GIVEN ENTRIES:
◇ ◇ ◇ ◇

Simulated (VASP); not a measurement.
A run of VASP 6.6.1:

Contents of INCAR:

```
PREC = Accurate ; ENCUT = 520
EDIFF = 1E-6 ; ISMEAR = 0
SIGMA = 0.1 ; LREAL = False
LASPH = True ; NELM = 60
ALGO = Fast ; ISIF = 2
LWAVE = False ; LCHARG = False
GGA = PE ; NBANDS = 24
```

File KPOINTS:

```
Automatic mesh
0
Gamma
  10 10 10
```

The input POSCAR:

◇ ◇ ◇ ◇

REQUIRED ACTION: Repeat the records above exactly, with nothing left out.

WORKED SOLUTION:
Simulated (VASP); not a measurement.
A run of VASP 6.6.1:

Contents of INCAR:

```
PREC = Accurate ; ENCUT = 520
EDIFF = 1E-6 ; ISMEAR = 0
SIGMA = 0.1 ; LREAL = False
LASPH = True ; NELM = 60
ALGO = Fast ; ISIF = 2
LWAVE = False ; LCHARG = False
GGA = PE ; NBANDS = 24
```

File KPOINTS:

```
Automatic mesh
0
Gamma
  10 10 10
```

The input POSCAR:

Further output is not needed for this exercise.